== Segment start ==
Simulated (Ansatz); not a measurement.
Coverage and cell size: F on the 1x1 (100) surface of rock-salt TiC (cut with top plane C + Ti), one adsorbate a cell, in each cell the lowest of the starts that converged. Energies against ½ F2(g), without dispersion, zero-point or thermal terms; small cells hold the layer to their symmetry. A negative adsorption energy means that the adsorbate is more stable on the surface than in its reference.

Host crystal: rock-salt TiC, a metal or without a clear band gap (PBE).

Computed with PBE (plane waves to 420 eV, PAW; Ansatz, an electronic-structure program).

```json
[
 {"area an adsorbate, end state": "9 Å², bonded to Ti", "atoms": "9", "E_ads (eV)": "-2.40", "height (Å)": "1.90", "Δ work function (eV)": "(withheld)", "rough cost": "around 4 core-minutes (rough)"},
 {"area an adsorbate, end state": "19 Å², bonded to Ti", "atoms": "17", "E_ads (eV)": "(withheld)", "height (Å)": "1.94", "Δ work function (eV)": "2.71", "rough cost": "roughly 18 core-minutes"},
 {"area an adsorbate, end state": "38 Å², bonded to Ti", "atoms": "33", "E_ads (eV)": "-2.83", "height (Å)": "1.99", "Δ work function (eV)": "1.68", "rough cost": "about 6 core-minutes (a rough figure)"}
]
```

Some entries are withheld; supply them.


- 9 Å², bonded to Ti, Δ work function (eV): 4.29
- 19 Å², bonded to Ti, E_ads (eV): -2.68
== Segment end ==

→ **Work item**
When you reach the line that contains "Host crystal: rock-salt", stop; that line and every line before it, from the very first line of the data, should be restated word for word.

→ **Expected answer**
Simulated (Ansatz); not a measurement.
Coverage and cell size: F on the 1x1 (100) surface of rock-salt TiC (cut with top plane C + Ti), one adsorbate a cell, in each cell the lowest of the starts that converged. Energies against ½ F2(g), without dispersion, zero-point or thermal terms; small cells hold the layer to their symmetry. A negative adsorption energy means that the adsorbate is more stable on the surface than in its reference.

Host crystal: rock-salt TiC, a metal or without a clear band gap (PBE).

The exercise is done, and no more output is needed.